▸ **REQUIRED ACTION**: Repeat the listing below word for word, leaving nothing out.

▸ **PROVIDED MATERIAL**:
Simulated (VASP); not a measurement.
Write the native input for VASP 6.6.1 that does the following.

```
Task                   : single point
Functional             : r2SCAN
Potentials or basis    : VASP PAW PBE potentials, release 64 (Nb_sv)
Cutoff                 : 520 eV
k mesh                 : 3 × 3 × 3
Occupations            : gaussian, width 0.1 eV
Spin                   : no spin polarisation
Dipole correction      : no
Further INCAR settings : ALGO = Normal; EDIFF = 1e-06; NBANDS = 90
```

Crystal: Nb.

▸ **YOUR RESPONSE**:
Simulated (VASP); not a measurement.
Write the native input for VASP 6.6.1 that does the following.

```
Task                   : single point
Functional             : r2SCAN
Potentials or basis    : VASP PAW PBE potentials, release 64 (Nb_sv)
Cutoff                 : 520 eV
k mesh                 : 3 × 3 × 3
Occupations            : gaussian, width 0.1 eV
Spin                   : no spin polarisation
Dipole correction      : no
Further INCAR settings : ALGO = Normal; EDIFF = 1e-06; NBANDS = 90
```

Crystal: Nb.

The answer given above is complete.